--- Brief ---
When you reach the line containing "# Charge states of V_O(1) in HfO₂" in the entries below, start writing out each line exactly, and stop after the line containing "An O vacancy".

-------------------------

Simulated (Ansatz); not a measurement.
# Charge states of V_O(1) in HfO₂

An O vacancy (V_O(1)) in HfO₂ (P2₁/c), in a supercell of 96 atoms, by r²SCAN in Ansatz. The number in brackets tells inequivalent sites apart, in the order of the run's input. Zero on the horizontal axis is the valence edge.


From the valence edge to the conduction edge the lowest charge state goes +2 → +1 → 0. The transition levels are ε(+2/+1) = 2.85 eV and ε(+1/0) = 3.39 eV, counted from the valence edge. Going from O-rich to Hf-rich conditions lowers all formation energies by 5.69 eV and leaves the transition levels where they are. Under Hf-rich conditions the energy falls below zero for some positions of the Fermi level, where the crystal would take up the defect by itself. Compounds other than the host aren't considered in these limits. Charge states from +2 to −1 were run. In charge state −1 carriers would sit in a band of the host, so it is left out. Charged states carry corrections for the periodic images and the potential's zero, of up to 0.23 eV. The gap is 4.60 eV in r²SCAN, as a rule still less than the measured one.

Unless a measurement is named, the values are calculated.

-------------------------

--- Response area ---
# Charge states of V_O(1) in HfO₂

An O vacancy (V_O(1)) in HfO₂ (P2₁/c), in a supercell of 96 atoms, by r²SCAN in Ansatz. The number in brackets tells inequivalent sites apart, in the order of the run's input. Zero on the horizontal axis is the valence edge.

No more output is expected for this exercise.